**ASSIGNED TASK**
Would you please write out each entry precisely as given?

**SUPPLIED ENTRIES**
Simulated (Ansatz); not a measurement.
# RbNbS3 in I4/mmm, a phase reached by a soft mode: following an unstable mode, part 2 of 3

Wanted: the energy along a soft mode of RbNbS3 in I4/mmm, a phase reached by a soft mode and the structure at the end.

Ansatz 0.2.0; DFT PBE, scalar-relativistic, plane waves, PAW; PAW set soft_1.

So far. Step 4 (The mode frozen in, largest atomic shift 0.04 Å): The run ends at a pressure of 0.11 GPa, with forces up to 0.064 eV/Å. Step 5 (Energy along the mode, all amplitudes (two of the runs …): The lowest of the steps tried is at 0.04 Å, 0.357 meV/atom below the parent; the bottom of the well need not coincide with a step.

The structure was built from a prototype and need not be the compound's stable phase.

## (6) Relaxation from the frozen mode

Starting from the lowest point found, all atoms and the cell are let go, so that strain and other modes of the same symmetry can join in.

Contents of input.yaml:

**YOUR RESPONSE**
Simulated (Ansatz); not a measurement.
# RbNbS3 in I4/mmm, a phase reached by a soft mode: following an unstable mode, part 2 of 3

Wanted: the energy along a soft mode of RbNbS3 in I4/mmm, a phase reached by a soft mode and the structure at the end.

Ansatz 0.2.0; DFT PBE, scalar-relativistic, plane waves, PAW; PAW set soft_1.

So far. Step 4 (The mode frozen in, largest atomic shift 0.04 Å): The run ends at a pressure of 0.11 GPa, with forces up to 0.064 eV/Å. Step 5 (Energy along the mode, all amplitudes (two of the runs …): The lowest of the steps tried is at 0.04 Å, 0.357 meV/atom below the parent; the bottom of the well need not coincide with a step.

The structure was built from a prototype and need not be the compound's stable phase.

## (6) Relaxation from the frozen mode

Starting from the lowest point found, all atoms and the cell are let go, so that strain and other modes of the same symmetry can join in.

Contents of input.yaml:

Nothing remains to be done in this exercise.